◆ **Requirement**: Restate each entry below word for word, without skipping any.

Top of Data to examine

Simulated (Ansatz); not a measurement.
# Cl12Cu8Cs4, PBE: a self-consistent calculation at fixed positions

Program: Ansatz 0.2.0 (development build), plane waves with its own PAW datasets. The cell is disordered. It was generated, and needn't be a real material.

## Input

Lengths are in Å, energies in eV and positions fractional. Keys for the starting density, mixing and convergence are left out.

Bottom of Data to examine

◆ **Written answer**:
Simulated (Ansatz); not a measurement.
# Cl12Cu8Cs4, PBE: a self-consistent calculation at fixed positions

Program: Ansatz 0.2.0 (development build), plane waves with its own PAW datasets. The cell is disordered. It was generated, and needn't be a real material.

## Input

Lengths are in Å, energies in eV and positions fractional. Keys for the starting density, mixing and convergence are left out.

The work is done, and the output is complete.